Top of Data records
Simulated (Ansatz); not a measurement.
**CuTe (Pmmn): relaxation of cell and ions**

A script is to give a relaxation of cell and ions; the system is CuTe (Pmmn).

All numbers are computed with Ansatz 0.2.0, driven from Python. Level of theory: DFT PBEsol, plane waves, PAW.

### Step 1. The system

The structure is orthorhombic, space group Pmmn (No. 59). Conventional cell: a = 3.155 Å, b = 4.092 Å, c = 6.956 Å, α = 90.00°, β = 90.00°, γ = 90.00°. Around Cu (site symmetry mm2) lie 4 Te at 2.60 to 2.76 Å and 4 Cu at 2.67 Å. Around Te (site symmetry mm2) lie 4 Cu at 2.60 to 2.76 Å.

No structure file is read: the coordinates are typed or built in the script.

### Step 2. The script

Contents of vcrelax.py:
Bottom of Data records

*Activity*
Transcribe, exactly as written, all lines of the entries above from the first to the one containing "### Step 2. The script", and no more.

*Task solution*
Simulated (Ansatz); not a measurement.
**CuTe (Pmmn): relaxation of cell and ions**

A script is to give a relaxation of cell and ions; the system is CuTe (Pmmn).

All numbers are computed with Ansatz 0.2.0, driven from Python. Level of theory: DFT PBEsol, plane waves, PAW.

### Step 1. The system

The structure is orthorhombic, space group Pmmn (No. 59). Conventional cell: a = 3.155 Å, b = 4.092 Å, c = 6.956 Å, α = 90.00°, β = 90.00°, γ = 90.00°. Around Cu (site symmetry mm2) lie 4 Te at 2.60 to 2.76 Å and 4 Cu at 2.67 Å. Around Te (site symmetry mm2) lie 4 Cu at 2.60 to 2.76 Å.

No structure file is read: the coordinates are typed or built in the script.

### Step 2. The script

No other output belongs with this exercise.